--- Work task ---
Return the lines exactly as they stand, from the first of the material through the line containing "Main results, then, where".

** Data to examine follows **

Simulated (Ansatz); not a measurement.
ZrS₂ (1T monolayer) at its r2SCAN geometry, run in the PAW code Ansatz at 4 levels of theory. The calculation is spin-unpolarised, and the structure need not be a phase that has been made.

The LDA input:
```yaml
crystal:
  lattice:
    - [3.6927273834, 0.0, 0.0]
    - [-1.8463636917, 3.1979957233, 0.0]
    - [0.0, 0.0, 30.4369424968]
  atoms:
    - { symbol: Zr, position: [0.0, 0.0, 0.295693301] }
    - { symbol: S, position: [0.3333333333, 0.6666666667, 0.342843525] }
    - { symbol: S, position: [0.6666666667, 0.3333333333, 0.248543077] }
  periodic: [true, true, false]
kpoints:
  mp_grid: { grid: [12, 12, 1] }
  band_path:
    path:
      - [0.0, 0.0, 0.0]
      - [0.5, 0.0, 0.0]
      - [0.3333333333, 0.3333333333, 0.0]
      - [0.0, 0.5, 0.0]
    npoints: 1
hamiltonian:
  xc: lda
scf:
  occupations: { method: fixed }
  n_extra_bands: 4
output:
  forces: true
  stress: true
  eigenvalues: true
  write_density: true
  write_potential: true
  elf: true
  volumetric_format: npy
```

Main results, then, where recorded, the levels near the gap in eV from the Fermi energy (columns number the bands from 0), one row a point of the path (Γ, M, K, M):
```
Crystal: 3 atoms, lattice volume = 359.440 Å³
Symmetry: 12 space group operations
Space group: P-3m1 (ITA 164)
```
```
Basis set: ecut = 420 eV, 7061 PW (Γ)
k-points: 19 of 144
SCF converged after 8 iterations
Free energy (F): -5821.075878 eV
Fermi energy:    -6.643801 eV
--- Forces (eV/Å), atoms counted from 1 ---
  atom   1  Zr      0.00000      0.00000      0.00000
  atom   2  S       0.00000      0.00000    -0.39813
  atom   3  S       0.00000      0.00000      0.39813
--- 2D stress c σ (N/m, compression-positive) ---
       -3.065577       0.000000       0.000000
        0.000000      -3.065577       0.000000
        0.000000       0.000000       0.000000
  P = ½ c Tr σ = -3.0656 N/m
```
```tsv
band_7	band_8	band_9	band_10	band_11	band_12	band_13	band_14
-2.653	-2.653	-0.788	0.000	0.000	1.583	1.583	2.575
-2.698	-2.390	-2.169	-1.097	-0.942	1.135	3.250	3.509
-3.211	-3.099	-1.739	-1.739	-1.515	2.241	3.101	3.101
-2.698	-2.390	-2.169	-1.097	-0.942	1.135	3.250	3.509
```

** End of Data to examine **

--- Worked solution ---
Simulated (Ansatz); not a measurement.
ZrS₂ (1T monolayer) at its r2SCAN geometry, run in the PAW code Ansatz at 4 levels of theory. The calculation is spin-unpolarised, and the structure need not be a phase that has been made.

The LDA input:
```yaml
crystal:
  lattice:
    - [3.6927273834, 0.0, 0.0]
    - [-1.8463636917, 3.1979957233, 0.0]
    - [0.0, 0.0, 30.4369424968]
  atoms:
    - { symbol: Zr, position: [0.0, 0.0, 0.295693301] }
    - { symbol: S, position: [0.3333333333, 0.6666666667, 0.342843525] }
    - { symbol: S, position: [0.6666666667, 0.3333333333, 0.248543077] }
  periodic: [true, true, false]
kpoints:
  mp_grid: { grid: [12, 12, 1] }
  band_path:
    path:
      - [0.0, 0.0, 0.0]
      - [0.5, 0.0, 0.0]
      - [0.3333333333, 0.3333333333, 0.0]
      - [0.0, 0.5, 0.0]
    npoints: 1
hamiltonian:
  xc: lda
scf:
  occupations: { method: fixed }
  n_extra_bands: 4
output:
  forces: true
  stress: true
  eigenvalues: true
  write_density: true
  write_potential: true
  elf: true
  volumetric_format: npy
```

Main results, then, where recorded, the levels near the gap in eV from the Fermi energy (columns number the bands from 0), one row a point of the path (Γ, M, K, M):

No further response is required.